----- DATA PROVIDED
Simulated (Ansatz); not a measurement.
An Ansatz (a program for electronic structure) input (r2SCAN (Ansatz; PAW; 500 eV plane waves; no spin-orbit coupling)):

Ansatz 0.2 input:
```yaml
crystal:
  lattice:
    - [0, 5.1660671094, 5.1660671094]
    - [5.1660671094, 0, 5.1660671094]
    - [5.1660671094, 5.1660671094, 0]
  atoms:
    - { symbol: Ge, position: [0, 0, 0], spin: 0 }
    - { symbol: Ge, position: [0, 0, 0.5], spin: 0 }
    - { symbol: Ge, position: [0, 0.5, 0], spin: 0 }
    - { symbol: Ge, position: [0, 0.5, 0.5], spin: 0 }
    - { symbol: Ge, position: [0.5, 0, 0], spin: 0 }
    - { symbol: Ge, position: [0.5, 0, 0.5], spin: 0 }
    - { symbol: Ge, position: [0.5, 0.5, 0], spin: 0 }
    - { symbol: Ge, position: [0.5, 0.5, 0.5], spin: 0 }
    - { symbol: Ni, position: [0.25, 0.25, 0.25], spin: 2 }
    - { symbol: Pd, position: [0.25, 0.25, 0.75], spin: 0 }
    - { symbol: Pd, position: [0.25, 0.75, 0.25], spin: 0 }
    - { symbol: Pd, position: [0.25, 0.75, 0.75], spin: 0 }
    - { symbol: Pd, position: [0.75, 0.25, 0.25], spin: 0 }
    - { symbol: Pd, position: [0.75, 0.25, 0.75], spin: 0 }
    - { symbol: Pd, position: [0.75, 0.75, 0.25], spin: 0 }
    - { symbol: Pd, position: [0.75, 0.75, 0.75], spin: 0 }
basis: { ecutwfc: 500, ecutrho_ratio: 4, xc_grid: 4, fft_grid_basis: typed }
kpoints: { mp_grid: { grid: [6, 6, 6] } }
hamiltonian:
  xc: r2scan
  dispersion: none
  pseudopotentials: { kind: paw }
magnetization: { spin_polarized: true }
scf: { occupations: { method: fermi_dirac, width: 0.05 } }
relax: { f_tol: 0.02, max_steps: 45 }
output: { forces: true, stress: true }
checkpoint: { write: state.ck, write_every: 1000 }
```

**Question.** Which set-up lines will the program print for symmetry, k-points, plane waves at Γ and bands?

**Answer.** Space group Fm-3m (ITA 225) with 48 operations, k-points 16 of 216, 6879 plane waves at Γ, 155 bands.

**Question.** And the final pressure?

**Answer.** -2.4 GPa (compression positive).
----------

Set down exactly the lines that begin the records and continue through the line bearing "the final pressure?"; include both ends.

### EXPECTED ANSWER
Simulated (Ansatz); not a measurement.
An Ansatz (a program for electronic structure) input (r2SCAN (Ansatz; PAW; 500 eV plane waves; no spin-orbit coupling)):

Ansatz 0.2 input:
```yaml
crystal:
  lattice:
    - [0, 5.1660671094, 5.1660671094]
    - [5.1660671094, 0, 5.1660671094]
    - [5.1660671094, 5.1660671094, 0]
  atoms:
    - { symbol: Ge, position: [0, 0, 0], spin: 0 }
    - { symbol: Ge, position: [0, 0, 0.5], spin: 0 }
    - { symbol: Ge, position: [0, 0.5, 0], spin: 0 }
    - { symbol: Ge, position: [0, 0.5, 0.5], spin: 0 }
    - { symbol: Ge, position: [0.5, 0, 0], spin: 0 }
    - { symbol: Ge, position: [0.5, 0, 0.5], spin: 0 }
    - { symbol: Ge, position: [0.5, 0.5, 0], spin: 0 }
    - { symbol: Ge, position: [0.5, 0.5, 0.5], spin: 0 }
    - { symbol: Ni, position: [0.25, 0.25, 0.25], spin: 2 }
    - { symbol: Pd, position: [0.25, 0.25, 0.75], spin: 0 }
    - { symbol: Pd, position: [0.25, 0.75, 0.25], spin: 0 }
    - { symbol: Pd, position: [0.25, 0.75, 0.75], spin: 0 }
    - { symbol: Pd, position: [0.75, 0.25, 0.25], spin: 0 }
    - { symbol: Pd, position: [0.75, 0.25, 0.75], spin: 0 }
    - { symbol: Pd, position: [0.75, 0.75, 0.25], spin: 0 }
    - { symbol: Pd, position: [0.75, 0.75, 0.75], spin: 0 }
basis: { ecutwfc: 500, ecutrho_ratio: 4, xc_grid: 4, fft_grid_basis: typed }
kpoints: { mp_grid: { grid: [6, 6, 6] } }
hamiltonian:
  xc: r2scan
  dispersion: none
  pseudopotentials: { kind: paw }
magnetization: { spin_polarized: true }
scf: { occupations: { method: fermi_dirac, width: 0.05 } }
relax: { f_tol: 0.02, max_steps: 45 }
output: { forces: true, stress: true }
checkpoint: { write: state.ck, write_every: 1000 }
```

**Question.** Which set-up lines will the program print for symmetry, k-points, plane waves at Γ and bands?

**Answer.** Space group Fm-3m (ITA 225) with 48 operations, k-points 16 of 216, 6879 plane waves at Γ, 155 bands.

**Question.** And the final pressure?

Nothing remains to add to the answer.